• **Work item**: Every line below should be copied out exactly.

• **Records shown**:
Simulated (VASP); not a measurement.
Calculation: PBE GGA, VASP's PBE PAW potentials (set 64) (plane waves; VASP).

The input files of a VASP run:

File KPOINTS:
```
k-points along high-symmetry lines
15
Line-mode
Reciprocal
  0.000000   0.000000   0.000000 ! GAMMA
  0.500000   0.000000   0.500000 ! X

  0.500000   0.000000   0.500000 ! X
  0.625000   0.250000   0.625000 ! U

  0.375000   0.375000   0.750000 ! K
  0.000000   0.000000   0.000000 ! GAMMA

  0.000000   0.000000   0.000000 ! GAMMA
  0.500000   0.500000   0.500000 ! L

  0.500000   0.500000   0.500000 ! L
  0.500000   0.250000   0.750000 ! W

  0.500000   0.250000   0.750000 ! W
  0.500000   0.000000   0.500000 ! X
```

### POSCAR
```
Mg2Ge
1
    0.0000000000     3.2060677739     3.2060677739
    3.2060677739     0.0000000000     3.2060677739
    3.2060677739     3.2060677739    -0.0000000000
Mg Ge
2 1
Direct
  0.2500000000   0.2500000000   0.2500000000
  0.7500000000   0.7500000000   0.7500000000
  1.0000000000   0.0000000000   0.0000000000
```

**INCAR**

• **Task output**:
Simulated (VASP); not a measurement.
Calculation: PBE GGA, VASP's PBE PAW potentials (set 64) (plane waves; VASP).

The input files of a VASP run:

File KPOINTS:
```
k-points along high-symmetry lines
15
Line-mode
Reciprocal
  0.000000   0.000000   0.000000 ! GAMMA
  0.500000   0.000000   0.500000 ! X

  0.500000   0.000000   0.500000 ! X
  0.625000   0.250000   0.625000 ! U

  0.375000   0.375000   0.750000 ! K
  0.000000   0.000000   0.000000 ! GAMMA

  0.000000   0.000000   0.000000 ! GAMMA
  0.500000   0.500000   0.500000 ! L

  0.500000   0.500000   0.500000 ! L
  0.500000   0.250000   0.750000 ! W

  0.500000   0.250000   0.750000 ! W
  0.500000   0.000000   0.500000 ! X
```

### POSCAR
```
Mg2Ge
1
    0.0000000000     3.2060677739     3.2060677739
    3.2060677739     0.0000000000     3.2060677739
    3.2060677739     3.2060677739    -0.0000000000
Mg Ge
2 1
Direct
  0.2500000000   0.2500000000   0.2500000000
  0.7500000000   0.7500000000   0.7500000000
  1.0000000000   0.0000000000   0.0000000000
```

**INCAR**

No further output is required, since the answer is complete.